Work item ::
Give back exactly the first lines of the entries below, through the line with "6.294 | -0.0038 |".

Available data ::
***
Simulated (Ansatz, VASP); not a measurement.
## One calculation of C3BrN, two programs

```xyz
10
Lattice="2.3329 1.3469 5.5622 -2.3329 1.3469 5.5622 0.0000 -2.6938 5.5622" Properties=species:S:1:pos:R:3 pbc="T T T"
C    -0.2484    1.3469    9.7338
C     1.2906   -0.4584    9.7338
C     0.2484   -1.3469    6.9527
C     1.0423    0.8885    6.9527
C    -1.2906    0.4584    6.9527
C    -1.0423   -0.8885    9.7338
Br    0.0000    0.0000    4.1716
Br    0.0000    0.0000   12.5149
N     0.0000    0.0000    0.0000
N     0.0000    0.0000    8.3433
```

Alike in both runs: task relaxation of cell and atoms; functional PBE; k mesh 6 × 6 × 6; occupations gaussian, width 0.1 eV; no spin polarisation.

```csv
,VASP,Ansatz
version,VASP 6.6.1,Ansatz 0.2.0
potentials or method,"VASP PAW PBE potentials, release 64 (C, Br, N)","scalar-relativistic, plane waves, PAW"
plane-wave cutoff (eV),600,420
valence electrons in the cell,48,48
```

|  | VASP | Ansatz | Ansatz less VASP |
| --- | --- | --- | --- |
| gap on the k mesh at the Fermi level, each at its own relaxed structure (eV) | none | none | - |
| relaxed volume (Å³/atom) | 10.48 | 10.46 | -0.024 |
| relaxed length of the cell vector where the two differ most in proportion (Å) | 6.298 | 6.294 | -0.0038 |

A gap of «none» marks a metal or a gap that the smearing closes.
***

Exercise answer ::
Simulated (Ansatz, VASP); not a measurement.
## One calculation of C3BrN, two programs

```xyz
10
Lattice="2.3329 1.3469 5.5622 -2.3329 1.3469 5.5622 0.0000 -2.6938 5.5622" Properties=species:S:1:pos:R:3 pbc="T T T"
C    -0.2484    1.3469    9.7338
C     1.2906   -0.4584    9.7338
C     0.2484   -1.3469    6.9527
C     1.0423    0.8885    6.9527
C    -1.2906    0.4584    6.9527
C    -1.0423   -0.8885    9.7338
Br    0.0000    0.0000    4.1716
Br    0.0000    0.0000   12.5149
N     0.0000    0.0000    0.0000
N     0.0000    0.0000    8.3433
```

Alike in both runs: task relaxation of cell and atoms; functional PBE; k mesh 6 × 6 × 6; occupations gaussian, width 0.1 eV; no spin polarisation.

```csv
,VASP,Ansatz
version,VASP 6.6.1,Ansatz 0.2.0
potentials or method,"VASP PAW PBE potentials, release 64 (C, Br, N)","scalar-relativistic, plane waves, PAW"
plane-wave cutoff (eV),600,420
valence electrons in the cell,48,48
```

|  | VASP | Ansatz | Ansatz less VASP |
| --- | --- | --- | --- |
| gap on the k mesh at the Fermi level, each at its own relaxed structure (eV) | none | none | - |
| relaxed volume (Å³/atom) | 10.48 | 10.46 | -0.024 |
| relaxed length of the cell vector where the two differ most in proportion (Å) | 6.298 | 6.294 | -0.0038 |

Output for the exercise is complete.